_WORK INSTRUCTION_
Print the data again, exactly.

※ ※ ※
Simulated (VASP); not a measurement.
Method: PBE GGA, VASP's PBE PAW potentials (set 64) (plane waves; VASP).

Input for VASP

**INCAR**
※ ※ ※

_ANSWER BOX_
Simulated (VASP); not a measurement.
Method: PBE GGA, VASP's PBE PAW potentials (set 64) (plane waves; VASP).

Input for VASP

**INCAR**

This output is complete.